::::::

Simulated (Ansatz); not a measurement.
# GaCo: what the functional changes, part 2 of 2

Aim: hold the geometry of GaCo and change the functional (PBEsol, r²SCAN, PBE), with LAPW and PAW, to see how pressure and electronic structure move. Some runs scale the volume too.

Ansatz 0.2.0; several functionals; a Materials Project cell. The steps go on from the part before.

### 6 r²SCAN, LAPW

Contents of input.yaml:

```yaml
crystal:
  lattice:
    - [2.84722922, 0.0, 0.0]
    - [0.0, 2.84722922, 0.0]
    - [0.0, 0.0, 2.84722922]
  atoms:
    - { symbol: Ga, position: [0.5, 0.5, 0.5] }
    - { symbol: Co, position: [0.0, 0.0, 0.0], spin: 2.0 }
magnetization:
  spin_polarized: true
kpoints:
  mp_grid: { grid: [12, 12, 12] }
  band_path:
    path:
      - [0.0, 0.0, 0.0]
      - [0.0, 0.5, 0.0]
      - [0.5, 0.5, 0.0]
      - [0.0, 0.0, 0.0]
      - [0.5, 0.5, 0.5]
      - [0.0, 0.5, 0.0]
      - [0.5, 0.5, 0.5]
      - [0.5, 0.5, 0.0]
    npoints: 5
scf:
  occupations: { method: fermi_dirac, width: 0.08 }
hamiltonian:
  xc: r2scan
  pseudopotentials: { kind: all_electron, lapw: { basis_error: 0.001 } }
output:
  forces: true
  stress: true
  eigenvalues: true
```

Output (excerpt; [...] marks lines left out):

::::::

> Work task
Extract, please, the lines from the start of the entries above through the one with "### 6 r²SCAN, LAPW", both included, reproducing each exactly and adding nothing.

> Exercise answer
Simulated (Ansatz); not a measurement.
# GaCo: what the functional changes, part 2 of 2

Aim: hold the geometry of GaCo and change the functional (PBEsol, r²SCAN, PBE), with LAPW and PAW, to see how pressure and electronic structure move. Some runs scale the volume too.

Ansatz 0.2.0; several functionals; a Materials Project cell. The steps go on from the part before.

### 6 r²SCAN, LAPW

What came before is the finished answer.